RECORDS SUPPLIED
- - -
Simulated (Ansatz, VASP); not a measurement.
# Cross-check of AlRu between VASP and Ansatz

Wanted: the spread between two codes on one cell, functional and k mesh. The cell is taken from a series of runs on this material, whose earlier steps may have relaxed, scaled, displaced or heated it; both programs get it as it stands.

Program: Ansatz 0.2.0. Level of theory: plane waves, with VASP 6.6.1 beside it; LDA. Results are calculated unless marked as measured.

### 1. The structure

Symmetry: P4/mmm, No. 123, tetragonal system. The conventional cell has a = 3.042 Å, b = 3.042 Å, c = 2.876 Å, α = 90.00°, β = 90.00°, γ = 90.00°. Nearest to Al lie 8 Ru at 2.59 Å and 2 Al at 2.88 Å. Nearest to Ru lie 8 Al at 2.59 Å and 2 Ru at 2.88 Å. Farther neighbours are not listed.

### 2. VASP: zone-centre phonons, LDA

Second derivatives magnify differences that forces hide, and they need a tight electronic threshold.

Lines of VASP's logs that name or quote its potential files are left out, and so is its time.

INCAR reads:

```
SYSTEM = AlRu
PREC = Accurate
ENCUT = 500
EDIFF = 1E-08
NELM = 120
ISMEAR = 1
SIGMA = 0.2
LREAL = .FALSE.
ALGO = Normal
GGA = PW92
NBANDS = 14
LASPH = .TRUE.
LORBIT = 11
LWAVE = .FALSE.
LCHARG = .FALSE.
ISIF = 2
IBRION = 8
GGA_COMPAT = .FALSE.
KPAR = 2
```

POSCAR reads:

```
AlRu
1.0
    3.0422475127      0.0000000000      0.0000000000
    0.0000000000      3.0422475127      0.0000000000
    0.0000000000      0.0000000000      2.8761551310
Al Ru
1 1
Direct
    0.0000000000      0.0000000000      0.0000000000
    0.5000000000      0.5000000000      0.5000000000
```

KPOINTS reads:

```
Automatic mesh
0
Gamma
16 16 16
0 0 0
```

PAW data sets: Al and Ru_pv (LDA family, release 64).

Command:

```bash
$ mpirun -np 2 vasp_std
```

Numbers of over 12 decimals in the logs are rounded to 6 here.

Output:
- - -

WORK ITEM
From the records above, reproduce exactly the lines from the one with "Second derivatives magnify" to the one with "Numbers of over", both included, and no others.

TASK RESULT
Second derivatives magnify differences that forces hide, and they need a tight electronic threshold.

Lines of VASP's logs that name or quote its potential files are left out, and so is its time.

INCAR reads:

```
SYSTEM = AlRu
PREC = Accurate
ENCUT = 500
EDIFF = 1E-08
NELM = 120
ISMEAR = 1
SIGMA = 0.2
LREAL = .FALSE.
ALGO = Normal
GGA = PW92
NBANDS = 14
LASPH = .TRUE.
LORBIT = 11
LWAVE = .FALSE.
LCHARG = .FALSE.
ISIF = 2
IBRION = 8
GGA_COMPAT = .FALSE.
KPAR = 2
```

POSCAR reads:

```
AlRu
1.0
    3.0422475127      0.0000000000      0.0000000000
    0.0000000000      3.0422475127      0.0000000000
    0.0000000000      0.0000000000      2.8761551310
Al Ru
1 1
Direct
    0.0000000000      0.0000000000      0.0000000000
    0.5000000000      0.5000000000      0.5000000000
```

KPOINTS reads:

```
Automatic mesh
0
Gamma
16 16 16
0 0 0
```

PAW data sets: Al and Ru_pv (LDA family, release 64).

Command:

```bash
$ mpirun -np 2 vasp_std
```

Numbers of over 12 decimals in the logs are rounded to 6 here.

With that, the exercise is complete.